Supplied information:
*** Begin section ***

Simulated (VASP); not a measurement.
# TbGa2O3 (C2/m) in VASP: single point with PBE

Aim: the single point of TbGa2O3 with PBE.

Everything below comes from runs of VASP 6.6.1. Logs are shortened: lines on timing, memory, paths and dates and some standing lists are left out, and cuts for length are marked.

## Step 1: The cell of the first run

*** End section ***

Requirement: Could you restate every entry above word for word?

Exercise result:
Simulated (VASP); not a measurement.
# TbGa2O3 (C2/m) in VASP: single point with PBE

Aim: the single point of TbGa2O3 with PBE.

Everything below comes from runs of VASP 6.6.1. Logs are shortened: lines on timing, memory, paths and dates and some standing lists are left out, and cuts for length are marked.

## Step 1: The cell of the first run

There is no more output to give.